## EXCERPTED RECORDS
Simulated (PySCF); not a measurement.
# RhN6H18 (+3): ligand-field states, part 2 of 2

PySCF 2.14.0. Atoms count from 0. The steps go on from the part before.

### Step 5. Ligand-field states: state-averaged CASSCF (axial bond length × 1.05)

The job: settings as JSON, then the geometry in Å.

## WORK ITEM
What you return should be exactly the lines above, starting at the one with "PySCF 2.14.0. Atoms" and ending at the one with "### Step 5.", and nothing else.

## YOUR RESPONSE
PySCF 2.14.0. Atoms count from 0. The steps go on from the part before.

### Step 5. Ligand-field states: state-averaged CASSCF (axial bond length × 1.05)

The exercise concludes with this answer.